== Extracted data ==
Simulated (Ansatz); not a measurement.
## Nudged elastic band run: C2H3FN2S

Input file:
===

:: Activity ::
Nothing but the lines from the start of the data above through the line with "## Nudged elastic band run: C2H3FN2S" should appear in your answer, copied exactly.

:: Problem solution ::
Simulated (Ansatz); not a measurement.
## Nudged elastic band run: C2H3FN2S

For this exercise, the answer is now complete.